* WORK ITEM: Look for the line that has "an oblique angle.*" in the material below; please repeat it and every line after it, exactly, up to and including the line that has "Question: Describe this", and nothing else.

::: PROVIDED DATA :::

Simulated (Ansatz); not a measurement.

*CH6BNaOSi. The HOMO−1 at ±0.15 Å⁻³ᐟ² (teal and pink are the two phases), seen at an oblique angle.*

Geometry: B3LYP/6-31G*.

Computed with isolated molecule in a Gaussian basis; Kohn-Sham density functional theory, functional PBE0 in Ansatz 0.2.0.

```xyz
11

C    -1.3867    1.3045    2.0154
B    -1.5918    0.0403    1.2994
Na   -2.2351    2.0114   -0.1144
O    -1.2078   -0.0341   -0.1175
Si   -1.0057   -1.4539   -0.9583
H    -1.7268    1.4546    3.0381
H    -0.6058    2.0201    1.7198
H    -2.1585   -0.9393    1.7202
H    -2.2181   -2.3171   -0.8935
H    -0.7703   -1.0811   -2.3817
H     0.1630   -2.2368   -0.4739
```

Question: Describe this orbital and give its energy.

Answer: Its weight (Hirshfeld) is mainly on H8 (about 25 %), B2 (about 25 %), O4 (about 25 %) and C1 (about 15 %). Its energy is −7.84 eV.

:::

* EXPECTED ANSWER:
*CH6BNaOSi. The HOMO−1 at ±0.15 Å⁻³ᐟ² (teal and pink are the two phases), seen at an oblique angle.*

Geometry: B3LYP/6-31G*.

Computed with isolated molecule in a Gaussian basis; Kohn-Sham density functional theory, functional PBE0 in Ansatz 0.2.0.

```xyz
11

C    -1.3867    1.3045    2.0154
B    -1.5918    0.0403    1.2994
Na   -2.2351    2.0114   -0.1144
O    -1.2078   -0.0341   -0.1175
Si   -1.0057   -1.4539   -0.9583
H    -1.7268    1.4546    3.0381
H    -0.6058    2.0201    1.7198
H    -2.1585   -0.9393    1.7202
H    -2.2181   -2.3171   -0.8935
H    -0.7703   -1.0811   -2.3817
H     0.1630   -2.2368   -0.4739
```

Question: Describe this orbital and give its energy.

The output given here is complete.